===== DATA RECORDS =====

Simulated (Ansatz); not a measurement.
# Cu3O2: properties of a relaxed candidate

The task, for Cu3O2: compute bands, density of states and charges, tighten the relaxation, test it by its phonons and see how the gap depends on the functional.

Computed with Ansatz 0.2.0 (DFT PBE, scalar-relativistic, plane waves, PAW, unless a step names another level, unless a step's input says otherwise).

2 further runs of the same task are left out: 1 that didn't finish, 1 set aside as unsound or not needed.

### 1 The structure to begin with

=====

Your reply should be every line of the material, transcribed exactly.

▶ WRITTEN REPLY
Simulated (Ansatz); not a measurement.
# Cu3O2: properties of a relaxed candidate

The task, for Cu3O2: compute bands, density of states and charges, tighten the relaxation, test it by its phonons and see how the gap depends on the functional.

Computed with Ansatz 0.2.0 (DFT PBE, scalar-relativistic, plane waves, PAW, unless a step names another level, unless a step's input says otherwise).

2 further runs of the same task are left out: 1 that didn't finish, 1 set aside as unsound or not needed.

### 1 The structure to begin with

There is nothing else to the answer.